####
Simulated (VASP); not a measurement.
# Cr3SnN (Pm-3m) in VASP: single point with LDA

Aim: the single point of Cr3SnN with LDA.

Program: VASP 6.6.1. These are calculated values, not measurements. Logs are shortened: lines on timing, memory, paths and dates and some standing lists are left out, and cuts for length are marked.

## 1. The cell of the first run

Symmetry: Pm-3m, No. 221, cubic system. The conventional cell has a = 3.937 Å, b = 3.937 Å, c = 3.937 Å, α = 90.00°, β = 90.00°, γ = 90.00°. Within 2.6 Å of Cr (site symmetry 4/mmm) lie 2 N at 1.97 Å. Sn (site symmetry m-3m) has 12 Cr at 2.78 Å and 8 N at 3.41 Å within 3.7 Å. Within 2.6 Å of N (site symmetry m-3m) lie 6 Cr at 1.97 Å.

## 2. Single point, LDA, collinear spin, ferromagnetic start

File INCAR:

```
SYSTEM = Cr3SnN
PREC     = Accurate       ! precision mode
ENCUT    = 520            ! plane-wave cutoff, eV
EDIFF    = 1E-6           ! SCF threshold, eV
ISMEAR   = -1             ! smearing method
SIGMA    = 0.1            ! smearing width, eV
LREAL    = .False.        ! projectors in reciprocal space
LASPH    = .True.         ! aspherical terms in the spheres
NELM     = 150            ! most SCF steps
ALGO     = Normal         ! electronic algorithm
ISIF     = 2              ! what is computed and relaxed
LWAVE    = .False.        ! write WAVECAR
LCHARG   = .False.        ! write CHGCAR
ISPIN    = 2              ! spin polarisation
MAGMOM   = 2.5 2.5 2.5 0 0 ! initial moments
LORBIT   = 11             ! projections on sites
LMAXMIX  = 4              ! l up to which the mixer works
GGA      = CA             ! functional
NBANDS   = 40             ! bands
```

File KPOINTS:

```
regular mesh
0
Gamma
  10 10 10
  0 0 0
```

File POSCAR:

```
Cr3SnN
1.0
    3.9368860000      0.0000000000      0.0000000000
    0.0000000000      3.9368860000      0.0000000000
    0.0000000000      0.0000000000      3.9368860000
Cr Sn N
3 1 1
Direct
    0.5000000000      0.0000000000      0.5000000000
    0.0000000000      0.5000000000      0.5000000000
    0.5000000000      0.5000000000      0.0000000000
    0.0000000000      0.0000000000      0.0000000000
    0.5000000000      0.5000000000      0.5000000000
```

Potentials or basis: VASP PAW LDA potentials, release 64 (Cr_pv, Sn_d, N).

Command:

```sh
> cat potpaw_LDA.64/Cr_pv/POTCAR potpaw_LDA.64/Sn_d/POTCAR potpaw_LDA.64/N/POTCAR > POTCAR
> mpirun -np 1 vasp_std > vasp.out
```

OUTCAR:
####

- _Work order_: With the first line of the material as the start and the line containing "Aim: the single point of Cr3SnN with LDA." as the end, repeat that span exactly and add nothing.

- _Worked solution_:
Simulated (VASP); not a measurement.
# Cr3SnN (Pm-3m) in VASP: single point with LDA

Aim: the single point of Cr3SnN with LDA.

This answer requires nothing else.